## [BRIEF]
Only these lines are needed: the first line of the entries below through the line with "A dash: that", each returned exactly.

## [RECORD SET]
+ + + +

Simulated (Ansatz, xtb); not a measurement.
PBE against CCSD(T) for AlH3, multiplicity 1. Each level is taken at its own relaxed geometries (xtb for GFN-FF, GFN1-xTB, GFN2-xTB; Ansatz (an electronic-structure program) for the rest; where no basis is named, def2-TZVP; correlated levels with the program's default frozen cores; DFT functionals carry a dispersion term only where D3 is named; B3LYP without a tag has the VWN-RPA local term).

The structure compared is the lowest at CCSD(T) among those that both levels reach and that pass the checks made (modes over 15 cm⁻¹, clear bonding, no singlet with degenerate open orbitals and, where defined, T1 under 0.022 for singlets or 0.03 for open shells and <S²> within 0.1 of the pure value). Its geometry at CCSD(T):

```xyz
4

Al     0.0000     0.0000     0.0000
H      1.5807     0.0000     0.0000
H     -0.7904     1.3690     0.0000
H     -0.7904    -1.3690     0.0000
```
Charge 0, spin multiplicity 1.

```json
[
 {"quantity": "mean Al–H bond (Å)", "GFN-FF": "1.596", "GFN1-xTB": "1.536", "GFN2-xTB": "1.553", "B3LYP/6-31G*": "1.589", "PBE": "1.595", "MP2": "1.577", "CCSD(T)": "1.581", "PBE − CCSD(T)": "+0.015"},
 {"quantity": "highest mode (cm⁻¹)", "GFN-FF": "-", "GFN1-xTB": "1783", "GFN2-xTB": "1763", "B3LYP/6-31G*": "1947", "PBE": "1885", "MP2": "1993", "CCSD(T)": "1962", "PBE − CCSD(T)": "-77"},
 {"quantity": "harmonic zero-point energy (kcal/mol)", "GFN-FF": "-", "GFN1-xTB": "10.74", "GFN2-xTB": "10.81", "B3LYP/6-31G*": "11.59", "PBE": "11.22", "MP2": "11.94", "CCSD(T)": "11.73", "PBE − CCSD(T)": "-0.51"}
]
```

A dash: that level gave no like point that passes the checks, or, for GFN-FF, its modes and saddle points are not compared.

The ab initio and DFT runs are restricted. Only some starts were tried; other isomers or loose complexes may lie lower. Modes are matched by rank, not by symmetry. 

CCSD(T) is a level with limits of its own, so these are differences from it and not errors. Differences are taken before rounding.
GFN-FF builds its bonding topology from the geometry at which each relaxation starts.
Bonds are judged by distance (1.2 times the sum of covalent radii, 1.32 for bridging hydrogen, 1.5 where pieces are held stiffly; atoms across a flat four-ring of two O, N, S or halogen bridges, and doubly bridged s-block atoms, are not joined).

+ + + +

## [EXERCISE RESPONSE]
Simulated (Ansatz, xtb); not a measurement.
PBE against CCSD(T) for AlH3, multiplicity 1. Each level is taken at its own relaxed geometries (xtb for GFN-FF, GFN1-xTB, GFN2-xTB; Ansatz (an electronic-structure program) for the rest; where no basis is named, def2-TZVP; correlated levels with the program's default frozen cores; DFT functionals carry a dispersion term only where D3 is named; B3LYP without a tag has the VWN-RPA local term).

The structure compared is the lowest at CCSD(T) among those that both levels reach and that pass the checks made (modes over 15 cm⁻¹, clear bonding, no singlet with degenerate open orbitals and, where defined, T1 under 0.022 for singlets or 0.03 for open shells and <S²> within 0.1 of the pure value). Its geometry at CCSD(T):

```xyz
4

Al     0.0000     0.0000     0.0000
H      1.5807     0.0000     0.0000
H     -0.7904     1.3690     0.0000
H     -0.7904    -1.3690     0.0000
```
Charge 0, spin multiplicity 1.

```json
[
 {"quantity": "mean Al–H bond (Å)", "GFN-FF": "1.596", "GFN1-xTB": "1.536", "GFN2-xTB": "1.553", "B3LYP/6-31G*": "1.589", "PBE": "1.595", "MP2": "1.577", "CCSD(T)": "1.581", "PBE − CCSD(T)": "+0.015"},
 {"quantity": "highest mode (cm⁻¹)", "GFN-FF": "-", "GFN1-xTB": "1783", "GFN2-xTB": "1763", "B3LYP/6-31G*": "1947", "PBE": "1885", "MP2": "1993", "CCSD(T)": "1962", "PBE − CCSD(T)": "-77"},
 {"quantity": "harmonic zero-point energy (kcal/mol)", "GFN-FF": "-", "GFN1-xTB": "10.74", "GFN2-xTB": "10.81", "B3LYP/6-31G*": "11.59", "PBE": "11.22", "MP2": "11.94", "CCSD(T)": "11.73", "PBE − CCSD(T)": "-0.51"}
]
```

A dash: that level gave no like point that passes the checks, or, for GFN-FF, its modes and saddle points are not compared.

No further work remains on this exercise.